*WORK TASK:*
Below is a set of entries; copy all of them exactly.

● ● ● ● ● ● ●

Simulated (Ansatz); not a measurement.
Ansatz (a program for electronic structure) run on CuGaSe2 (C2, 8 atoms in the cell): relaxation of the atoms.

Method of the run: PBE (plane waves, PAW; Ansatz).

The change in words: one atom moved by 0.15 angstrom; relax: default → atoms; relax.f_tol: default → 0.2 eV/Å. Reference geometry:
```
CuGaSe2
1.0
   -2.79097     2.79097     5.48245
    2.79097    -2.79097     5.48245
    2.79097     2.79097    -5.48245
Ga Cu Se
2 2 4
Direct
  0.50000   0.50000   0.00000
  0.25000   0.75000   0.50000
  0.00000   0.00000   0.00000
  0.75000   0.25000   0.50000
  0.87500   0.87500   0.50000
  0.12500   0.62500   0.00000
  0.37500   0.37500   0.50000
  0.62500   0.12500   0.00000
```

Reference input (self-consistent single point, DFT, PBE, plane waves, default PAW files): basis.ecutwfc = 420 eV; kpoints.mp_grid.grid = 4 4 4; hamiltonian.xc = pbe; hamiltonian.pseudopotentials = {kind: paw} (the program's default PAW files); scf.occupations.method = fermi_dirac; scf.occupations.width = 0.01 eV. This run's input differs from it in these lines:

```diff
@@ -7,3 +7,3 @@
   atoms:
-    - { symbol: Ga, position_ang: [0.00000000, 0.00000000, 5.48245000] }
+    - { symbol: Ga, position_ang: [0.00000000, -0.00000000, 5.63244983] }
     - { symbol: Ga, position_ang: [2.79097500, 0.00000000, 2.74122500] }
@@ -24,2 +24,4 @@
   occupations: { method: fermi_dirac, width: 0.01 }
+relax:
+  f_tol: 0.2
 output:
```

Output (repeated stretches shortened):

● ● ● ● ● ● ●

*RESULT:*
Simulated (Ansatz); not a measurement.
Ansatz (a program for electronic structure) run on CuGaSe2 (C2, 8 atoms in the cell): relaxation of the atoms.

Method of the run: PBE (plane waves, PAW; Ansatz).

The change in words: one atom moved by 0.15 angstrom; relax: default → atoms; relax.f_tol: default → 0.2 eV/Å. Reference geometry:
```
CuGaSe2
1.0
   -2.79097     2.79097     5.48245
    2.79097    -2.79097     5.48245
    2.79097     2.79097    -5.48245
Ga Cu Se
2 2 4
Direct
  0.50000   0.50000   0.00000
  0.25000   0.75000   0.50000
  0.00000   0.00000   0.00000
  0.75000   0.25000   0.50000
  0.87500   0.87500   0.50000
  0.12500   0.62500   0.00000
  0.37500   0.37500   0.50000
  0.62500   0.12500   0.00000
```

Reference input (self-consistent single point, DFT, PBE, plane waves, default PAW files): basis.ecutwfc = 420 eV; kpoints.mp_grid.grid = 4 4 4; hamiltonian.xc = pbe; hamiltonian.pseudopotentials = {kind: paw} (the program's default PAW files); scf.occupations.method = fermi_dirac; scf.occupations.width = 0.01 eV. This run's input differs from it in these lines:

```diff
@@ -7,3 +7,3 @@
   atoms:
-    - { symbol: Ga, position_ang: [0.00000000, 0.00000000, 5.48245000] }
+    - { symbol: Ga, position_ang: [0.00000000, -0.00000000, 5.63244983] }
     - { symbol: Ga, position_ang: [2.79097500, 0.00000000, 2.74122500] }
@@ -24,2 +24,4 @@
   occupations: { method: fermi_dirac, width: 0.01 }
+relax:
+  f_tol: 0.2
 output:
```

Output (repeated stretches shortened):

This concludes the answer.